• [Information given]
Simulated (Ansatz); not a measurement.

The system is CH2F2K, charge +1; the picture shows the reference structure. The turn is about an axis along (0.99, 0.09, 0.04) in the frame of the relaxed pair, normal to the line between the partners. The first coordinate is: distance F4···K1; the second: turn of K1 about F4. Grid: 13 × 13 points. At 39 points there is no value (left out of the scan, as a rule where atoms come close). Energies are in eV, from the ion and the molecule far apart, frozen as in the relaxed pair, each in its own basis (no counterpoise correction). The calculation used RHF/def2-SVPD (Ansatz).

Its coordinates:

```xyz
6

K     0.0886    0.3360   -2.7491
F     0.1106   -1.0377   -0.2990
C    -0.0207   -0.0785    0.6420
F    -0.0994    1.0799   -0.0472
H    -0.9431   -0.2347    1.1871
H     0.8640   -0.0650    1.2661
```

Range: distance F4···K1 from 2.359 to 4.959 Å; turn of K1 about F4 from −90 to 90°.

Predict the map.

• [Assignment] Transcribe exactly, and only, the lines from the opening line of the records through the line containing "Range: distance F4···K1".

• [Exercise result]
Simulated (Ansatz); not a measurement.

The system is CH2F2K, charge +1; the picture shows the reference structure. The turn is about an axis along (0.99, 0.09, 0.04) in the frame of the relaxed pair, normal to the line between the partners. The first coordinate is: distance F4···K1; the second: turn of K1 about F4. Grid: 13 × 13 points. At 39 points there is no value (left out of the scan, as a rule where atoms come close). Energies are in eV, from the ion and the molecule far apart, frozen as in the relaxed pair, each in its own basis (no counterpoise correction). The calculation used RHF/def2-SVPD (Ansatz).

Its coordinates:

```xyz
6

K     0.0886    0.3360   -2.7491
F     0.1106   -1.0377   -0.2990
C    -0.0207   -0.0785    0.6420
F    -0.0994    1.0799   -0.0472
H    -0.9431   -0.2347    1.1871
H     0.8640   -0.0650    1.2661
```

Range: distance F4···K1 from 2.359 to 4.959 Å; turn of K1 about F4 from −90 to 90°.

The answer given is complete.